» **Action item**
What is needed here is an exact copy of all the records below.

» **Information**
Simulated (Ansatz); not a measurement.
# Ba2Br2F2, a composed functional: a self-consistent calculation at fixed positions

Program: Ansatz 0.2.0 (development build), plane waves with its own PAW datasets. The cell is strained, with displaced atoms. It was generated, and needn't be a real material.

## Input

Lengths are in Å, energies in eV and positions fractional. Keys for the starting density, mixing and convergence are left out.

» **Task output**
Simulated (Ansatz); not a measurement.
# Ba2Br2F2, a composed functional: a self-consistent calculation at fixed positions

Program: Ansatz 0.2.0 (development build), plane waves with its own PAW datasets. The cell is strained, with displaced atoms. It was generated, and needn't be a real material.

## Input

Lengths are in Å, energies in eV and positions fractional. Keys for the starting density, mixing and convergence are left out.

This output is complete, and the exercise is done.